Input data
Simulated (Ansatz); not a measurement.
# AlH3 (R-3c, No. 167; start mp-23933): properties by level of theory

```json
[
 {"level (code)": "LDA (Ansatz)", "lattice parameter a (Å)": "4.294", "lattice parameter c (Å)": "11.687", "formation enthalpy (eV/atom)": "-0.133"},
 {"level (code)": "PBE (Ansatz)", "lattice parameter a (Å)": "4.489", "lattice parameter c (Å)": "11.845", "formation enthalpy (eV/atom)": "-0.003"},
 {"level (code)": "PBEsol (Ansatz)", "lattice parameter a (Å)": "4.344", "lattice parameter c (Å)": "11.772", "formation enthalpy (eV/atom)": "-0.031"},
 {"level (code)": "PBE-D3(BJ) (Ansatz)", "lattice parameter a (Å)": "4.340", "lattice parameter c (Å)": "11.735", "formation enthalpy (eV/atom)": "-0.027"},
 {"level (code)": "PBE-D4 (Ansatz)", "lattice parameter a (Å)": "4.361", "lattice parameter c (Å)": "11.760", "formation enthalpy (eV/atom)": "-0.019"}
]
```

Assigned task
Transcribe the records above exactly, keeping every line.

Task answer
Simulated (Ansatz); not a measurement.
# AlH3 (R-3c, No. 167; start mp-23933): properties by level of theory

```json
[
 {"level (code)": "LDA (Ansatz)", "lattice parameter a (Å)": "4.294", "lattice parameter c (Å)": "11.687", "formation enthalpy (eV/atom)": "-0.133"},
 {"level (code)": "PBE (Ansatz)", "lattice parameter a (Å)": "4.489", "lattice parameter c (Å)": "11.845", "formation enthalpy (eV/atom)": "-0.003"},
 {"level (code)": "PBEsol (Ansatz)", "lattice parameter a (Å)": "4.344", "lattice parameter c (Å)": "11.772", "formation enthalpy (eV/atom)": "-0.031"},
 {"level (code)": "PBE-D3(BJ) (Ansatz)", "lattice parameter a (Å)": "4.340", "lattice parameter c (Å)": "11.735", "formation enthalpy (eV/atom)": "-0.027"},
 {"level (code)": "PBE-D4 (Ansatz)", "lattice parameter a (Å)": "4.361", "lattice parameter c (Å)": "11.760", "formation enthalpy (eV/atom)": "-0.019"}
]
```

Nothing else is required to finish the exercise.